=== Required action ===
Exactly the lines from the opening of the records through the line containing "The inputs are" should be copied, with both included.

╭─ Data to examine

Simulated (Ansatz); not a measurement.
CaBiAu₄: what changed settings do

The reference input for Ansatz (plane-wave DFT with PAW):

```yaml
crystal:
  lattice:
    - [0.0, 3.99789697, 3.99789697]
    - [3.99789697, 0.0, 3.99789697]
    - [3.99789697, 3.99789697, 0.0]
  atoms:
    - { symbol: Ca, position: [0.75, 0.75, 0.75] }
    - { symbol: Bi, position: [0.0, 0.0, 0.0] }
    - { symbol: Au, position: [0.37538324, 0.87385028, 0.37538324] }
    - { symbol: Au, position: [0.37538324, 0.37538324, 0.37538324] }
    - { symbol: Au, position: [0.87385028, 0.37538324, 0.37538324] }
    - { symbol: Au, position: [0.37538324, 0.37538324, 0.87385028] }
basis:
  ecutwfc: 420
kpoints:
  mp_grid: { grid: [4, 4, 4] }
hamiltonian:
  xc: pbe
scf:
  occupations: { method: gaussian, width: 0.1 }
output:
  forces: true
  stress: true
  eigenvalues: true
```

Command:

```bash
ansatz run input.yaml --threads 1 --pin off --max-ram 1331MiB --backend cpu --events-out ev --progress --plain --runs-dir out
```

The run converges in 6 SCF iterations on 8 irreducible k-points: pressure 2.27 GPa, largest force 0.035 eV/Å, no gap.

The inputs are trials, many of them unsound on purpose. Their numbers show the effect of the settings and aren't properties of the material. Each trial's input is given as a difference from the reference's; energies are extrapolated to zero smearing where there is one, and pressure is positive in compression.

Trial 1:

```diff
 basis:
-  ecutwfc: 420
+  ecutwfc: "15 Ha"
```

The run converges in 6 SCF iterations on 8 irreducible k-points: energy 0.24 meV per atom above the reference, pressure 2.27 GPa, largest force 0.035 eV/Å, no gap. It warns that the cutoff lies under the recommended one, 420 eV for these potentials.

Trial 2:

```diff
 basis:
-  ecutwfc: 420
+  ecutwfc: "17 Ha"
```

╰─

=== Result ===
Simulated (Ansatz); not a measurement.
CaBiAu₄: what changed settings do

The reference input for Ansatz (plane-wave DFT with PAW):

```yaml
crystal:
  lattice:
    - [0.0, 3.99789697, 3.99789697]
    - [3.99789697, 0.0, 3.99789697]
    - [3.99789697, 3.99789697, 0.0]
  atoms:
    - { symbol: Ca, position: [0.75, 0.75, 0.75] }
    - { symbol: Bi, position: [0.0, 0.0, 0.0] }
    - { symbol: Au, position: [0.37538324, 0.87385028, 0.37538324] }
    - { symbol: Au, position: [0.37538324, 0.37538324, 0.37538324] }
    - { symbol: Au, position: [0.87385028, 0.37538324, 0.37538324] }
    - { symbol: Au, position: [0.37538324, 0.37538324, 0.87385028] }
basis:
  ecutwfc: 420
kpoints:
  mp_grid: { grid: [4, 4, 4] }
hamiltonian:
  xc: pbe
scf:
  occupations: { method: gaussian, width: 0.1 }
output:
  forces: true
  stress: true
  eigenvalues: true
```

Command:

```bash
ansatz run input.yaml --threads 1 --pin off --max-ram 1331MiB --backend cpu --events-out ev --progress --plain --runs-dir out
```

The run converges in 6 SCF iterations on 8 irreducible k-points: pressure 2.27 GPa, largest force 0.035 eV/Å, no gap.

The inputs are trials, many of them unsound on purpose. Their numbers show the effect of the settings and aren't properties of the material. Each trial's input is given as a difference from the reference's; energies are extrapolated to zero smearing where there is one, and pressure is positive in compression.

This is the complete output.